▶ [Supplied entries]:
|---|

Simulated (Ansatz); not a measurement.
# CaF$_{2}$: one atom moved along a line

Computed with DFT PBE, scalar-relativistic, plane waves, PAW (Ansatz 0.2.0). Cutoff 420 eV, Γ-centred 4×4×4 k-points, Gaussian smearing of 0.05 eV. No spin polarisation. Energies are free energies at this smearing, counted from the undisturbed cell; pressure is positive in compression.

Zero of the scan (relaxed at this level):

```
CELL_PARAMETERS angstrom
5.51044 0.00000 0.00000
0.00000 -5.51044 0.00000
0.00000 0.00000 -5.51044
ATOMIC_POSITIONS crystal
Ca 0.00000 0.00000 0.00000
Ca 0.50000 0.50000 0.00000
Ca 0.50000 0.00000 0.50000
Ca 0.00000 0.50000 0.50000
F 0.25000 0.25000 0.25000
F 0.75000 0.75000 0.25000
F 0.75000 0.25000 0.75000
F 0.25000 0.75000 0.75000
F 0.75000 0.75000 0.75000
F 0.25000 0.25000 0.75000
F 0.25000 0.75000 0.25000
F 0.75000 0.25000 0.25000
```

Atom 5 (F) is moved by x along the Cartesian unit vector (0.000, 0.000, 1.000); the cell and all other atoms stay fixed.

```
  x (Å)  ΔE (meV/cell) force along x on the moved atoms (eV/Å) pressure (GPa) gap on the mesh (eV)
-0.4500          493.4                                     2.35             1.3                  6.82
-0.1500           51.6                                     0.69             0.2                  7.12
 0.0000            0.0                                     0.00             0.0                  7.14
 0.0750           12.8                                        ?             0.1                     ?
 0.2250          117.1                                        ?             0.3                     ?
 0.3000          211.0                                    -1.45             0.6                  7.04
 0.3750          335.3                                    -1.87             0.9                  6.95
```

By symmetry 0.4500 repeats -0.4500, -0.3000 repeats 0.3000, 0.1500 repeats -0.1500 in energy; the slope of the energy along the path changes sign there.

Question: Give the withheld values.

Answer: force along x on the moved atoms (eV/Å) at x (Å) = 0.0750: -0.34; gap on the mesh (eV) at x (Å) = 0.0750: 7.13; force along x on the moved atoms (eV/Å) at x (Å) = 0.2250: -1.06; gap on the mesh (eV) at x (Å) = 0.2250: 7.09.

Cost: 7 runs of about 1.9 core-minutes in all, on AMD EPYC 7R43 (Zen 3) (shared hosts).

|---|

▶ [Work request]: Would you quote everything above from the line containing "By symmetry 0.4500" down to the line containing "Answer: force along"? Include both of those lines and nothing else.

▶ [Written reply]:
By symmetry 0.4500 repeats -0.4500, -0.3000 repeats 0.3000, 0.1500 repeats -0.1500 in energy; the slope of the energy along the path changes sign there.

Question: Give the withheld values.

Answer: force along x on the moved atoms (eV/Å) at x (Å) = 0.0750: -0.34; gap on the mesh (eV) at x (Å) = 0.0750: 7.13; force along x on the moved atoms (eV/Å) at x (Å) = 0.2250: -1.06; gap on the mesh (eV) at x (Å) = 0.2250: 7.09.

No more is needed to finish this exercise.